Without changing a single word, set down all of the records.

[Start of section]

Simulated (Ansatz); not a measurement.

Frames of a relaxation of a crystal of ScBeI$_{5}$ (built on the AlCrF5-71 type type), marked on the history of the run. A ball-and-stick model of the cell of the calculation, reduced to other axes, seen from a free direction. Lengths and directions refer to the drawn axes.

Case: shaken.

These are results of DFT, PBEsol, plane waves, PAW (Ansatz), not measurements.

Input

[End of section]

== EXERCISE RESPONSE ==
Simulated (Ansatz); not a measurement.

Frames of a relaxation of a crystal of ScBeI$_{5}$ (built on the AlCrF5-71 type type), marked on the history of the run. A ball-and-stick model of the cell of the calculation, reduced to other axes, seen from a free direction. Lengths and directions refer to the drawn axes.

Case: shaken.

These are results of DFT, PBEsol, plane waves, PAW (Ansatz), not measurements.

Input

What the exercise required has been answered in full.